*Required action:*
Reproduce the data exactly.

*Excerpted data:*
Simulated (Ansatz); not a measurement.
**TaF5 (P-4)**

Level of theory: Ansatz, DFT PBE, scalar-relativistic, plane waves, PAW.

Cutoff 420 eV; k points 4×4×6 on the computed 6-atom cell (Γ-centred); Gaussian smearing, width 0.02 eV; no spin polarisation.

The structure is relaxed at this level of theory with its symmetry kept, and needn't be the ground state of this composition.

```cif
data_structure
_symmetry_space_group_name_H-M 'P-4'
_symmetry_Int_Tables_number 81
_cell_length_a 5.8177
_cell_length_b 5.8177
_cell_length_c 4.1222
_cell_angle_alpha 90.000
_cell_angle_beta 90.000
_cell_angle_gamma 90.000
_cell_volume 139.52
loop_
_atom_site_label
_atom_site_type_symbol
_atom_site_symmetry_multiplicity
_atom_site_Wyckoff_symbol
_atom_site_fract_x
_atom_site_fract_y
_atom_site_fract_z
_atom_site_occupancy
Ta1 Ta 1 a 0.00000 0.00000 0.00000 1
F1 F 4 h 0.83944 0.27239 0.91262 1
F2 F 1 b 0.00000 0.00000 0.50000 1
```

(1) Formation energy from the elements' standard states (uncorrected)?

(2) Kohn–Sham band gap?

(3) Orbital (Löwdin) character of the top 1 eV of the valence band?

*Task result:*
Simulated (Ansatz); not a measurement.
**TaF5 (P-4)**

Level of theory: Ansatz, DFT PBE, scalar-relativistic, plane waves, PAW.

Cutoff 420 eV; k points 4×4×6 on the computed 6-atom cell (Γ-centred); Gaussian smearing, width 0.02 eV; no spin polarisation.

The structure is relaxed at this level of theory with its symmetry kept, and needn't be the ground state of this composition.

```cif
data_structure
_symmetry_space_group_name_H-M 'P-4'
_symmetry_Int_Tables_number 81
_cell_length_a 5.8177
_cell_length_b 5.8177
_cell_length_c 4.1222
_cell_angle_alpha 90.000
_cell_angle_beta 90.000
_cell_angle_gamma 90.000
_cell_volume 139.52
loop_
_atom_site_label
_atom_site_type_symbol
_atom_site_symmetry_multiplicity
_atom_site_Wyckoff_symbol
_atom_site_fract_x
_atom_site_fract_y
_atom_site_fract_z
_atom_site_occupancy
Ta1 Ta 1 a 0.00000 0.00000 0.00000 1
F1 F 4 h 0.83944 0.27239 0.91262 1
F2 F 1 b 0.00000 0.00000 0.50000 1
```

(1) Formation energy from the elements' standard states (uncorrected)?

(2) Kohn–Sham band gap?

(3) Orbital (Löwdin) character of the top 1 eV of the valence band?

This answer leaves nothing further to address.